Record extracts ▸
-- Opening Marker --

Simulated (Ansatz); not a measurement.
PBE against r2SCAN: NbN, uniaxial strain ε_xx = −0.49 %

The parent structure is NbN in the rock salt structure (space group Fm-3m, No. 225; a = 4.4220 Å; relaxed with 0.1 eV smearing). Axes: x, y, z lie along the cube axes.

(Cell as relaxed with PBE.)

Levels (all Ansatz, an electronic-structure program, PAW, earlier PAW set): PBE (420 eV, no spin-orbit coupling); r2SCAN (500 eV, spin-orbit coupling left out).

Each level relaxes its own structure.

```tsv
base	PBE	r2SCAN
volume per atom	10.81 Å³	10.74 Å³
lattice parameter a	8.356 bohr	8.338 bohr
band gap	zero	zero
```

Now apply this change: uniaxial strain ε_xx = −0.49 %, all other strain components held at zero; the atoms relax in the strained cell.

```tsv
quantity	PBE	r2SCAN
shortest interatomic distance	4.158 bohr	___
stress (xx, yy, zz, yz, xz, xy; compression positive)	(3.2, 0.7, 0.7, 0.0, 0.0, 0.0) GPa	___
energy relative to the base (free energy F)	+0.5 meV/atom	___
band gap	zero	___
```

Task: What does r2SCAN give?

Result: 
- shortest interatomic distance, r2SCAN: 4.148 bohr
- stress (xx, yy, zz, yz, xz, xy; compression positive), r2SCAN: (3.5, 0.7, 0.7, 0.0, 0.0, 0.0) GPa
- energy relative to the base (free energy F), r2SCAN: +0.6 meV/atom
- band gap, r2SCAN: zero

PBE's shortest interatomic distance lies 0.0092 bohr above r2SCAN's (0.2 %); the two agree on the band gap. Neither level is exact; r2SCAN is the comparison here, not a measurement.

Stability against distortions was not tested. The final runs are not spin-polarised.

-- Closing Marker --

Work request ▸
Set down verbatim only the lines between the start of the data above and the line with "(Cell as relaxed with PBE.)", both boundaries included.

Exercise response ▸
Simulated (Ansatz); not a measurement.
PBE against r2SCAN: NbN, uniaxial strain ε_xx = −0.49 %

The parent structure is NbN in the rock salt structure (space group Fm-3m, No. 225; a = 4.4220 Å; relaxed with 0.1 eV smearing). Axes: x, y, z lie along the cube axes.

(Cell as relaxed with PBE.)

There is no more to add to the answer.